^^^^

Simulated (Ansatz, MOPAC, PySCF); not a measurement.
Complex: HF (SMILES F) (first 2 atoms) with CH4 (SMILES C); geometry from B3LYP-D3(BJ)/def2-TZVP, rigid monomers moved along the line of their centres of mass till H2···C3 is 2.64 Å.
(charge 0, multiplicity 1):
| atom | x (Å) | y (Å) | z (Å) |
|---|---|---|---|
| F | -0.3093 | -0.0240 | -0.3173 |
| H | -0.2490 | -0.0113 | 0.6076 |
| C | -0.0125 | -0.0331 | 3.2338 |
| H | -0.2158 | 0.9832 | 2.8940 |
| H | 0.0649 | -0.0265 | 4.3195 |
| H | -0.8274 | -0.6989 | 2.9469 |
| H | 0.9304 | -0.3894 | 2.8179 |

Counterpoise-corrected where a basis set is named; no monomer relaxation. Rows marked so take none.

^^^^

What is needed is an exact copy of every entry above.

**SOLUTION**
Simulated (Ansatz, MOPAC, PySCF); not a measurement.
Complex: HF (SMILES F) (first 2 atoms) with CH4 (SMILES C); geometry from B3LYP-D3(BJ)/def2-TZVP, rigid monomers moved along the line of their centres of mass till H2···C3 is 2.64 Å.
(charge 0, multiplicity 1):
| atom | x (Å) | y (Å) | z (Å) |
|---|---|---|---|
| F | -0.3093 | -0.0240 | -0.3173 |
| H | -0.2490 | -0.0113 | 0.6076 |
| C | -0.0125 | -0.0331 | 3.2338 |
| H | -0.2158 | 0.9832 | 2.8940 |
| H | 0.0649 | -0.0265 | 4.3195 |
| H | -0.8274 | -0.6989 | 2.9469 |
| H | 0.9304 | -0.3894 | 2.8179 |

Counterpoise-corrected where a basis set is named; no monomer relaxation. Rows marked so take none.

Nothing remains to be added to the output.